### WORK TASK
All of the records must come back exactly as they were given.

DATA SECTION Start Marker

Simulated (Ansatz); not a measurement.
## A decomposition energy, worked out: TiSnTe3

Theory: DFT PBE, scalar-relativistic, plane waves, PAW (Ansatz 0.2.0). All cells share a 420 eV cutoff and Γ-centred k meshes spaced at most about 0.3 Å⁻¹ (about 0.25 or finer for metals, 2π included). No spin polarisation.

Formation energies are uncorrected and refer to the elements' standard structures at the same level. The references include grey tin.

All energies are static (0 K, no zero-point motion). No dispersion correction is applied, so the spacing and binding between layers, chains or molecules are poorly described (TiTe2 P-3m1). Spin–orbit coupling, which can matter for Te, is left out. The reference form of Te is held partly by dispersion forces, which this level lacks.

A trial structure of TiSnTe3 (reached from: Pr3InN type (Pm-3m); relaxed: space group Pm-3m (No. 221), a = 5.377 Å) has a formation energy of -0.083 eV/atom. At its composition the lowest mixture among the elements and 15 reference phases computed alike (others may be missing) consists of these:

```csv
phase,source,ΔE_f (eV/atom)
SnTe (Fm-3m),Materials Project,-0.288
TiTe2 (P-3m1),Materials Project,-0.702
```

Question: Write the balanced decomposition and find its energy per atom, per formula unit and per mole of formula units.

DATA SECTION End Marker

### TASK SOLUTION
Simulated (Ansatz); not a measurement.
## A decomposition energy, worked out: TiSnTe3

Theory: DFT PBE, scalar-relativistic, plane waves, PAW (Ansatz 0.2.0). All cells share a 420 eV cutoff and Γ-centred k meshes spaced at most about 0.3 Å⁻¹ (about 0.25 or finer for metals, 2π included). No spin polarisation.

Formation energies are uncorrected and refer to the elements' standard structures at the same level. The references include grey tin.

All energies are static (0 K, no zero-point motion). No dispersion correction is applied, so the spacing and binding between layers, chains or molecules are poorly described (TiTe2 P-3m1). Spin–orbit coupling, which can matter for Te, is left out. The reference form of Te is held partly by dispersion forces, which this level lacks.

A trial structure of TiSnTe3 (reached from: Pr3InN type (Pm-3m); relaxed: space group Pm-3m (No. 221), a = 5.377 Å) has a formation energy of -0.083 eV/atom. At its composition the lowest mixture among the elements and 15 reference phases computed alike (others may be missing) consists of these:

```csv
phase,source,ΔE_f (eV/atom)
SnTe (Fm-3m),Materials Project,-0.288
TiTe2 (P-3m1),Materials Project,-0.702
```

Question: Write the balanced decomposition and find its energy per atom, per formula unit and per mole of formula units.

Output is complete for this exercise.